==========

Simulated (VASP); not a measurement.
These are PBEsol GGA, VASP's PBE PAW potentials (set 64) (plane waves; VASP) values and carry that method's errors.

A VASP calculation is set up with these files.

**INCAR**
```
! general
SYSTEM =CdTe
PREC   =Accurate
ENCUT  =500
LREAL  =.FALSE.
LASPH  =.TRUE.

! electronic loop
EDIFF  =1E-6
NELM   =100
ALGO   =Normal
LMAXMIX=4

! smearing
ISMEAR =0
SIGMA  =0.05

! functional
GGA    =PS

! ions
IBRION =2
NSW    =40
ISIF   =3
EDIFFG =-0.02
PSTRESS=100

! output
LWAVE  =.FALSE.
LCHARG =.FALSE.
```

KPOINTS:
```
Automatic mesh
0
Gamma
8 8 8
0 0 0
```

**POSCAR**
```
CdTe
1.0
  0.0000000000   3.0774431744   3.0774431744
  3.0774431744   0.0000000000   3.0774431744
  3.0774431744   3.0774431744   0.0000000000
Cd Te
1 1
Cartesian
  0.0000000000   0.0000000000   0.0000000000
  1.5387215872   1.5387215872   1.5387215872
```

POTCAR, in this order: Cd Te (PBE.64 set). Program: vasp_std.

==========

### Exercise:
Output the records in full. Match them exactly.

### Written reply:
Simulated (VASP); not a measurement.
These are PBEsol GGA, VASP's PBE PAW potentials (set 64) (plane waves; VASP) values and carry that method's errors.

A VASP calculation is set up with these files.

**INCAR**
```
! general
SYSTEM =CdTe
PREC   =Accurate
ENCUT  =500
LREAL  =.FALSE.
LASPH  =.TRUE.

! electronic loop
EDIFF  =1E-6
NELM   =100
ALGO   =Normal
LMAXMIX=4

! smearing
ISMEAR =0
SIGMA  =0.05

! functional
GGA    =PS

! ions
IBRION =2
NSW    =40
ISIF   =3
EDIFFG =-0.02
PSTRESS=100

! output
LWAVE  =.FALSE.
LCHARG =.FALSE.
```

KPOINTS:
```
Automatic mesh
0
Gamma
8 8 8
0 0 0
```

**POSCAR**
```
CdTe
1.0
  0.0000000000   3.0774431744   3.0774431744
  3.0774431744   0.0000000000   3.0774431744
  3.0774431744   3.0774431744   0.0000000000
Cd Te
1 1
Cartesian
  0.0000000000   0.0000000000   0.0000000000
  1.5387215872   1.5387215872   1.5387215872
```

POTCAR, in this order: Cd Te (PBE.64 set). Program: vasp_std.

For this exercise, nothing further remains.